**Provided information**
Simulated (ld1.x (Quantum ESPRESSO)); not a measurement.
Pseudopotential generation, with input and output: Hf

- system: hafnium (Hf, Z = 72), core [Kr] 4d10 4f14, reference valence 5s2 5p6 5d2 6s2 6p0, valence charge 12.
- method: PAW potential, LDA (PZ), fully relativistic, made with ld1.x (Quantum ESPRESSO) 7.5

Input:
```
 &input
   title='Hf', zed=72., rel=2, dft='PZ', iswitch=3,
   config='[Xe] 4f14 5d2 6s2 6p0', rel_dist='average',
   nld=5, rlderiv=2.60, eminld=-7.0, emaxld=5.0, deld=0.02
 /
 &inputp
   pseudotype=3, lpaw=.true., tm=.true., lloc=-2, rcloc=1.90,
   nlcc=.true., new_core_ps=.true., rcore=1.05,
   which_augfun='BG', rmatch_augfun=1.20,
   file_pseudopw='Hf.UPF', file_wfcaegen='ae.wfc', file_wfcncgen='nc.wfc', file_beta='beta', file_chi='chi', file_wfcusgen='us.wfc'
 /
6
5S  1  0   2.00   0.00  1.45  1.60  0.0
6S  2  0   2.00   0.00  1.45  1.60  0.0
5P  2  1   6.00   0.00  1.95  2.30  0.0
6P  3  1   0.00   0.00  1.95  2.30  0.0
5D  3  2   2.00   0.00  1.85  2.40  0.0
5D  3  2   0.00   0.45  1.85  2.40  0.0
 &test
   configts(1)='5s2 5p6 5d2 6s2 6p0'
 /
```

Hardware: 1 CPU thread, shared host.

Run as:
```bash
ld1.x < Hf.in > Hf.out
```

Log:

**Requirement**
Up to and including the line that contains "- system: hafnium", restate each line of the material above word for word, beginning with its first line.

**Response**
Simulated (ld1.x (Quantum ESPRESSO)); not a measurement.
Pseudopotential generation, with input and output: Hf

- system: hafnium (Hf, Z = 72), core [Kr] 4d10 4f14, reference valence 5s2 5p6 5d2 6s2 6p0, valence charge 12.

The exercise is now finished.